═══ Supplied data ═══

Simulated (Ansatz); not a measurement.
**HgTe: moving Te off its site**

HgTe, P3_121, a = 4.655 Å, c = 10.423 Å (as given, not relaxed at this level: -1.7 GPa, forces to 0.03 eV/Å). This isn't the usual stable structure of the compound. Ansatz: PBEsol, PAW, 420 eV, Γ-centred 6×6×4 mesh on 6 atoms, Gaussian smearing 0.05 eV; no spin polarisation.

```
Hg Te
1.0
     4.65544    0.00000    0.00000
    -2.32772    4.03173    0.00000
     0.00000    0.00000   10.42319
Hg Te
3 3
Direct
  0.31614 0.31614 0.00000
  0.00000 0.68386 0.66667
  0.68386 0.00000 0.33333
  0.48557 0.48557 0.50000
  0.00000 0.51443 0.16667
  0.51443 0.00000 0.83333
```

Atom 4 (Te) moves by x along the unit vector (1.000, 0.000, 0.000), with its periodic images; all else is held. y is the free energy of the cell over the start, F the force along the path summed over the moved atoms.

═══

== Assignment ==
The lines to retype, exactly and only, run from the first line of the material through the line with "off its site**".

== Answer box ==
Simulated (Ansatz); not a measurement.
**HgTe: moving Te off its site**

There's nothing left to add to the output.